◆ **Requirement**:
Go through the entries below from the first line and output each one exactly, up to and including the line with "Left: the surroundings".

┄┄┄┄┄┄┄┄┄┄
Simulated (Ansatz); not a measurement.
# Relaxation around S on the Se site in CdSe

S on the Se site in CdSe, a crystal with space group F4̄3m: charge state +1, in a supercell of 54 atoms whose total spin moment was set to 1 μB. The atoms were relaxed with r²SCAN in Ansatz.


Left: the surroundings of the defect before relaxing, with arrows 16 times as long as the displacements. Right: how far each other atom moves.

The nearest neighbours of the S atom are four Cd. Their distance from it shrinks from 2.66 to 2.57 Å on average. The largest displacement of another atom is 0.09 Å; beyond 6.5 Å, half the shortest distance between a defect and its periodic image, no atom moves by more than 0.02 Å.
┄┄┄┄┄┄┄┄┄┄

◆ **Task output**:
Simulated (Ansatz); not a measurement.
# Relaxation around S on the Se site in CdSe

S on the Se site in CdSe, a crystal with space group F4̄3m: charge state +1, in a supercell of 54 atoms whose total spin moment was set to 1 μB. The atoms were relaxed with r²SCAN in Ansatz.


Left: the surroundings of the defect before relaxing, with arrows 16 times as long as the displacements. Right: how far each other atom moves.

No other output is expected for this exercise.